--- Input data Enclosed Below ---

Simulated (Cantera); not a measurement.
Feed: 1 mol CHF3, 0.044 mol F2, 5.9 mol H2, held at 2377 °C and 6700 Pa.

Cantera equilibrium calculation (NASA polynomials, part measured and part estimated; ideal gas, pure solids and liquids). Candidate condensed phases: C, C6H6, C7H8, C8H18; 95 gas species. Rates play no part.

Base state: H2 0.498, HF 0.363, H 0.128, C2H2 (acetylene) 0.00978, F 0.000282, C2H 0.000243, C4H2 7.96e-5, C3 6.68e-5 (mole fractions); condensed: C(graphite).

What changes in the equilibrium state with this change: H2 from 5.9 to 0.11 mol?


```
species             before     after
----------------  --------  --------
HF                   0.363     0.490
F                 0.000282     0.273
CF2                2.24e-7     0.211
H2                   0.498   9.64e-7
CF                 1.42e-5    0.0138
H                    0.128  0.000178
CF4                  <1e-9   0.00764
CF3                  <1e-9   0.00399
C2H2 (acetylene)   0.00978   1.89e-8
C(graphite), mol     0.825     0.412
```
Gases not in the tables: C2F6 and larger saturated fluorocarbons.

--- End of Enclosed Input data ---

> _Required action_
Please reproduce all of the material exactly.

> _Written response_
Simulated (Cantera); not a measurement.
Feed: 1 mol CHF3, 0.044 mol F2, 5.9 mol H2, held at 2377 °C and 6700 Pa.

Cantera equilibrium calculation (NASA polynomials, part measured and part estimated; ideal gas, pure solids and liquids). Candidate condensed phases: C, C6H6, C7H8, C8H18; 95 gas species. Rates play no part.

Base state: H2 0.498, HF 0.363, H 0.128, C2H2 (acetylene) 0.00978, F 0.000282, C2H 0.000243, C4H2 7.96e-5, C3 6.68e-5 (mole fractions); condensed: C(graphite).

What changes in the equilibrium state with this change: H2 from 5.9 to 0.11 mol?


```
species             before     after
----------------  --------  --------
HF                   0.363     0.490
F                 0.000282     0.273
CF2                2.24e-7     0.211
H2                   0.498   9.64e-7
CF                 1.42e-5    0.0138
H                    0.128  0.000178
CF4                  <1e-9   0.00764
CF3                  <1e-9   0.00399
C2H2 (acetylene)   0.00978   1.89e-8
C(graphite), mol     0.825     0.412
```
Gases not in the tables: C2F6 and larger saturated fluorocarbons.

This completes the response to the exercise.